→ **TASK ITEM**
Would you retype the records below exactly as they appear?

************

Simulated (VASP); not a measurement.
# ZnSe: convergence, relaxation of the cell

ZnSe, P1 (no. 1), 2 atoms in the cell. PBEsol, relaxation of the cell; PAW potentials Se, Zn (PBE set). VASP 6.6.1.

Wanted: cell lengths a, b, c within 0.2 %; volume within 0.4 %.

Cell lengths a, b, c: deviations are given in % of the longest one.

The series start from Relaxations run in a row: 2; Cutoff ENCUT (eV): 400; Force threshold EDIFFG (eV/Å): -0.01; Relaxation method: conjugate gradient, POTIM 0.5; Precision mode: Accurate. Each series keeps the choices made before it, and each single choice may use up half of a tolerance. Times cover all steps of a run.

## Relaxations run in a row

************

→ **TASK ANSWER**
Simulated (VASP); not a measurement.
# ZnSe: convergence, relaxation of the cell

ZnSe, P1 (no. 1), 2 atoms in the cell. PBEsol, relaxation of the cell; PAW potentials Se, Zn (PBE set). VASP 6.6.1.

Wanted: cell lengths a, b, c within 0.2 %; volume within 0.4 %.

Cell lengths a, b, c: deviations are given in % of the longest one.

The series start from Relaxations run in a row: 2; Cutoff ENCUT (eV): 400; Force threshold EDIFFG (eV/Å): -0.01; Relaxation method: conjugate gradient, POTIM 0.5; Precision mode: Accurate. Each series keeps the choices made before it, and each single choice may use up half of a tolerance. Times cover all steps of a run.

## Relaxations run in a row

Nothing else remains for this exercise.